**EXERCISE**: The full listing should be duplicated word for word.

== DATA SUPPLIED

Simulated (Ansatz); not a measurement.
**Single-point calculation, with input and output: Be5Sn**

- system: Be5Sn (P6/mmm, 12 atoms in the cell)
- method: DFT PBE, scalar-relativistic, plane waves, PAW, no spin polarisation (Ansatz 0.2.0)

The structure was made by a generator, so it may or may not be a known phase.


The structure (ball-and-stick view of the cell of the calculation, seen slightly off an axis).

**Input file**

====

**YOUR SOLUTION**:
Simulated (Ansatz); not a measurement.
**Single-point calculation, with input and output: Be5Sn**

- system: Be5Sn (P6/mmm, 12 atoms in the cell)
- method: DFT PBE, scalar-relativistic, plane waves, PAW, no spin polarisation (Ansatz 0.2.0)

The structure was made by a generator, so it may or may not be a known phase.


The structure (ball-and-stick view of the cell of the calculation, seen slightly off an axis).

**Input file**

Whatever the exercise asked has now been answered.